**SUPPLIED RECORDS**
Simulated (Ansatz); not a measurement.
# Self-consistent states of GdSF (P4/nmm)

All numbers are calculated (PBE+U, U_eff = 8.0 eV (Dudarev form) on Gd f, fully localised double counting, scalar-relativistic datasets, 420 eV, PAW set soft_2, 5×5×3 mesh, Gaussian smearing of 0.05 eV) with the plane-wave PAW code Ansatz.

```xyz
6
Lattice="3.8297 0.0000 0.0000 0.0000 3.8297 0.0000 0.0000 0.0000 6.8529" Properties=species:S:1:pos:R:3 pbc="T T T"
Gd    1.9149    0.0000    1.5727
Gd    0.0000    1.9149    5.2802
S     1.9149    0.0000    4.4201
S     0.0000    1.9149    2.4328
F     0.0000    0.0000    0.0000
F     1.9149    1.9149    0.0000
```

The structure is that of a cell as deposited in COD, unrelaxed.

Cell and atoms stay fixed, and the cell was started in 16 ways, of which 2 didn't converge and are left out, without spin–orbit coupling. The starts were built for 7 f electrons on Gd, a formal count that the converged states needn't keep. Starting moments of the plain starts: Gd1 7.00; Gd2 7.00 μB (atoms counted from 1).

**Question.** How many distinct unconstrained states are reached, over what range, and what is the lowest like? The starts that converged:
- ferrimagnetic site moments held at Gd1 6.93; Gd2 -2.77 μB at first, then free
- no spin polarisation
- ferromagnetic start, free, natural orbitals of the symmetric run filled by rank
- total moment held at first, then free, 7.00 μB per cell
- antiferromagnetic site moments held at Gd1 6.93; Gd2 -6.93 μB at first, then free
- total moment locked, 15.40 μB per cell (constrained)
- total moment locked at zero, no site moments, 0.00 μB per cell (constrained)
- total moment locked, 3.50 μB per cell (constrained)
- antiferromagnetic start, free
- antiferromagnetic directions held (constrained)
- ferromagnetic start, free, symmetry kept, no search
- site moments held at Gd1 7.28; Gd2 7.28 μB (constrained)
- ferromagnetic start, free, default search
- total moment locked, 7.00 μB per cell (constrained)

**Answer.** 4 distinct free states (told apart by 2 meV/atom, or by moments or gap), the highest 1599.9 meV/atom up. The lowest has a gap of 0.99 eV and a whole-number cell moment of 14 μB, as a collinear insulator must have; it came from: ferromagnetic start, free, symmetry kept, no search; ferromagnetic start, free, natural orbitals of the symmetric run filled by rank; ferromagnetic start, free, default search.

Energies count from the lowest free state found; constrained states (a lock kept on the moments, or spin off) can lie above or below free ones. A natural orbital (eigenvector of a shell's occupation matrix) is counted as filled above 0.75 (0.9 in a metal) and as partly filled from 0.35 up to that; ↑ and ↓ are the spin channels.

**WORK REQUEST**
Restate verbatim all lines from the start of the data through the line containing "Cell and atoms", with both ends kept.

**WRITTEN SOLUTION**
Simulated (Ansatz); not a measurement.
# Self-consistent states of GdSF (P4/nmm)

All numbers are calculated (PBE+U, U_eff = 8.0 eV (Dudarev form) on Gd f, fully localised double counting, scalar-relativistic datasets, 420 eV, PAW set soft_2, 5×5×3 mesh, Gaussian smearing of 0.05 eV) with the plane-wave PAW code Ansatz.

```xyz
6
Lattice="3.8297 0.0000 0.0000 0.0000 3.8297 0.0000 0.0000 0.0000 6.8529" Properties=species:S:1:pos:R:3 pbc="T T T"
Gd    1.9149    0.0000    1.5727
Gd    0.0000    1.9149    5.2802
S     1.9149    0.0000    4.4201
S     0.0000    1.9149    2.4328
F     0.0000    0.0000    0.0000
F     1.9149    1.9149    0.0000
```

The structure is that of a cell as deposited in COD, unrelaxed.

Cell and atoms stay fixed, and the cell was started in 16 ways, of which 2 didn't converge and are left out, without spin–orbit coupling. The starts were built for 7 f electrons on Gd, a formal count that the converged states needn't keep. Starting moments of the plain starts: Gd1 7.00; Gd2 7.00 μB (atoms counted from 1).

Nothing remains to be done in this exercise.